Work instruction: Output all of the listing below, leaving every line unchanged.

Records shown:
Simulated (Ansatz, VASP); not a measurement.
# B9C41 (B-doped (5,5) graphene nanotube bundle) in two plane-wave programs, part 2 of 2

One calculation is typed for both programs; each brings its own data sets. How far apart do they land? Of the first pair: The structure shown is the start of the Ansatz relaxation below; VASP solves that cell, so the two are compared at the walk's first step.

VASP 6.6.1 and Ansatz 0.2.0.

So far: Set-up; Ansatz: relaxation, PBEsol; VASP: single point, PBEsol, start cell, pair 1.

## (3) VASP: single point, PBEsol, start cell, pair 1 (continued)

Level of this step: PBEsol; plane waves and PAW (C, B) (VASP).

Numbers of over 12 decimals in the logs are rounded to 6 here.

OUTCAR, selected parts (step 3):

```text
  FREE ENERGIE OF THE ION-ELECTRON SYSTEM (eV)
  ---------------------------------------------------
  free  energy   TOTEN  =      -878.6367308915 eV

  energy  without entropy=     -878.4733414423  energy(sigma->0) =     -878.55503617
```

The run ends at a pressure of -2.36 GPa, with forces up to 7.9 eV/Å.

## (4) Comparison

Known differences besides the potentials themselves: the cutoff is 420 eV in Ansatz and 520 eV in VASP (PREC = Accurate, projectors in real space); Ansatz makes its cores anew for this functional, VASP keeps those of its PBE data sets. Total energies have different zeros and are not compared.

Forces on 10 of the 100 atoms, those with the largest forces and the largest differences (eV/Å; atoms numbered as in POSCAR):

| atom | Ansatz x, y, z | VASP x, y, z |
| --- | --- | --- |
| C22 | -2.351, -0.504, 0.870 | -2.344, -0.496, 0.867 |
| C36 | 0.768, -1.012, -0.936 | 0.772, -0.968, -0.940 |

Exercise result:
Simulated (Ansatz, VASP); not a measurement.
# B9C41 (B-doped (5,5) graphene nanotube bundle) in two plane-wave programs, part 2 of 2

One calculation is typed for both programs; each brings its own data sets. How far apart do they land? Of the first pair: The structure shown is the start of the Ansatz relaxation below; VASP solves that cell, so the two are compared at the walk's first step.

VASP 6.6.1 and Ansatz 0.2.0.

So far: Set-up; Ansatz: relaxation, PBEsol; VASP: single point, PBEsol, start cell, pair 1.

## (3) VASP: single point, PBEsol, start cell, pair 1 (continued)

Level of this step: PBEsol; plane waves and PAW (C, B) (VASP).

Numbers of over 12 decimals in the logs are rounded to 6 here.

OUTCAR, selected parts (step 3):

```text
  FREE ENERGIE OF THE ION-ELECTRON SYSTEM (eV)
  ---------------------------------------------------
  free  energy   TOTEN  =      -878.6367308915 eV

  energy  without entropy=     -878.4733414423  energy(sigma->0) =     -878.55503617
```

The run ends at a pressure of -2.36 GPa, with forces up to 7.9 eV/Å.

## (4) Comparison

Known differences besides the potentials themselves: the cutoff is 420 eV in Ansatz and 520 eV in VASP (PREC = Accurate, projectors in real space); Ansatz makes its cores anew for this functional, VASP keeps those of its PBE data sets. Total energies have different zeros and are not compared.

Forces on 10 of the 100 atoms, those with the largest forces and the largest differences (eV/Å; atoms numbered as in POSCAR):

| atom | Ansatz x, y, z | VASP x, y, z |
| --- | --- | --- |
| C22 | -2.351, -0.504, 0.870 | -2.344, -0.496, 0.867 |
| C36 | 0.768, -1.012, -0.936 | 0.772, -0.968, -0.940 |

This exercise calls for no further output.